▸ Work item
Return the listing word for word, as given.

▸ Provided data
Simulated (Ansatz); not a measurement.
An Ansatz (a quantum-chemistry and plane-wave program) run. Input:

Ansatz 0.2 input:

▸ Task output
Simulated (Ansatz); not a measurement.
An Ansatz (a quantum-chemistry and plane-wave program) run. Input:

Ansatz 0.2 input:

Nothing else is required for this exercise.